§ Available data
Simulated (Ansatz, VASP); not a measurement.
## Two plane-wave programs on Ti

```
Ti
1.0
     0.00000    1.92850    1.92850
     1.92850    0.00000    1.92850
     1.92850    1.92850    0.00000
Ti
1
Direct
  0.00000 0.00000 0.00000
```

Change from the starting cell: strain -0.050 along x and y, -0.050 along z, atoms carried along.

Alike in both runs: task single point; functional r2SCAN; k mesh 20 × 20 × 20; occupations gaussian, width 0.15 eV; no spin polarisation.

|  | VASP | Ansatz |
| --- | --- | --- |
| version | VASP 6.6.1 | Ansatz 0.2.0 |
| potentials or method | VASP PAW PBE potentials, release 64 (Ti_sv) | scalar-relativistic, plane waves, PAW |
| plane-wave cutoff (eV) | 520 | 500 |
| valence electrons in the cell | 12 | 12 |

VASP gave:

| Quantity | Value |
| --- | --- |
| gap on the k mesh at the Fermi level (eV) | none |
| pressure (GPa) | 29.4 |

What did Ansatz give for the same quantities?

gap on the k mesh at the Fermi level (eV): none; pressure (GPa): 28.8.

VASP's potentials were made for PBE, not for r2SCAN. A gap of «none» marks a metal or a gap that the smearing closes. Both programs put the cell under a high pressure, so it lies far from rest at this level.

§ Task item
Only the lines from the start of the material through the line containing "VASP | Ansatz |" belong in the answer, each copied exactly.

§ Written answer
Simulated (Ansatz, VASP); not a measurement.
## Two plane-wave programs on Ti

```
Ti
1.0
     0.00000    1.92850    1.92850
     1.92850    0.00000    1.92850
     1.92850    1.92850    0.00000
Ti
1
Direct
  0.00000 0.00000 0.00000
```

Change from the starting cell: strain -0.050 along x and y, -0.050 along z, atoms carried along.

Alike in both runs: task single point; functional r2SCAN; k mesh 20 × 20 × 20; occupations gaussian, width 0.15 eV; no spin polarisation.

|  | VASP | Ansatz |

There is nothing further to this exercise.